(DATA PROVIDED)

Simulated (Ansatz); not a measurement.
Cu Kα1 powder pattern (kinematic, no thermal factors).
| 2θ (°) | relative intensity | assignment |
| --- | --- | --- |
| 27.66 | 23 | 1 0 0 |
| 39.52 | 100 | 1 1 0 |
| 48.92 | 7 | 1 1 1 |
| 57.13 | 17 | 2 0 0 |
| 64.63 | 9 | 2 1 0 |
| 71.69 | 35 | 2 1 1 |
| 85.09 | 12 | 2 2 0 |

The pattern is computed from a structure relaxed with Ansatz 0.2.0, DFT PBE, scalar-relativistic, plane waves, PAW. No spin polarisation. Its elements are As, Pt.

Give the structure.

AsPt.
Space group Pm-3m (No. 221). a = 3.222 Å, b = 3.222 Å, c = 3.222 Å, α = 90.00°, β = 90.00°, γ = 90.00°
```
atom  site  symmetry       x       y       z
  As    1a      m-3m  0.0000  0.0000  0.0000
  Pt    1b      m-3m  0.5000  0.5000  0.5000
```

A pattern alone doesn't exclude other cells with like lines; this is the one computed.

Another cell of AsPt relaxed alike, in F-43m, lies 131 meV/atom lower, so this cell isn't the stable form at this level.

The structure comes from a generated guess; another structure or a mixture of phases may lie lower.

(End DATA PROVIDED)

Include the first line, the line containing "Another cell of", and every line between them, copied exactly from the material above; output no other line.

EXERCISE SOLUTION:
Simulated (Ansatz); not a measurement.
Cu Kα1 powder pattern (kinematic, no thermal factors).
| 2θ (°) | relative intensity | assignment |
| --- | --- | --- |
| 27.66 | 23 | 1 0 0 |
| 39.52 | 100 | 1 1 0 |
| 48.92 | 7 | 1 1 1 |
| 57.13 | 17 | 2 0 0 |
| 64.63 | 9 | 2 1 0 |
| 71.69 | 35 | 2 1 1 |
| 85.09 | 12 | 2 2 0 |

The pattern is computed from a structure relaxed with Ansatz 0.2.0, DFT PBE, scalar-relativistic, plane waves, PAW. No spin polarisation. Its elements are As, Pt.

Give the structure.

AsPt.
Space group Pm-3m (No. 221). a = 3.222 Å, b = 3.222 Å, c = 3.222 Å, α = 90.00°, β = 90.00°, γ = 90.00°
```
atom  site  symmetry       x       y       z
  As    1a      m-3m  0.0000  0.0000  0.0000
  Pt    1b      m-3m  0.5000  0.5000  0.5000
```

A pattern alone doesn't exclude other cells with like lines; this is the one computed.

Another cell of AsPt relaxed alike, in F-43m, lies 131 meV/atom lower, so this cell isn't the stable form at this level.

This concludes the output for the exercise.